SUPPLIED ENTRIES ::
-.-.-
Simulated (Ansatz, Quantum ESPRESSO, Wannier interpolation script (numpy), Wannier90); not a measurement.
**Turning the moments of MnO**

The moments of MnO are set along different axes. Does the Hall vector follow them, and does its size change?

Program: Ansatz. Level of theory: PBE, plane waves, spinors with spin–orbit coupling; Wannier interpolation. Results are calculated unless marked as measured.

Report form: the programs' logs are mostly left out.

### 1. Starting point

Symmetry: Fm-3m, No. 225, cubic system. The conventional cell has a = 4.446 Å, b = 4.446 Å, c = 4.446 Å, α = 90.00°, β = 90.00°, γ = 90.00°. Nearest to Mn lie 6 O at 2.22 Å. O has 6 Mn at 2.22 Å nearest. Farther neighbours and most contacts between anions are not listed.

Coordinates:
-.-.-

WORK ITEM :: In the listing above, find the line with "Report form: the" and the line with "Symmetry: Fm-3m, No.", then print exactly those lines and every line between them.

ANSWER BOX ::
Report form: the programs' logs are mostly left out.

### 1. Starting point

Symmetry: Fm-3m, No. 225, cubic system. The conventional cell has a = 4.446 Å, b = 4.446 Å, c = 4.446 Å, α = 90.00°, β = 90.00°, γ = 90.00°. Nearest to Mn lie 6 O at 2.22 Å. O has 6 Mn at 2.22 Å nearest. Farther neighbours and most contacts between anions are not listed.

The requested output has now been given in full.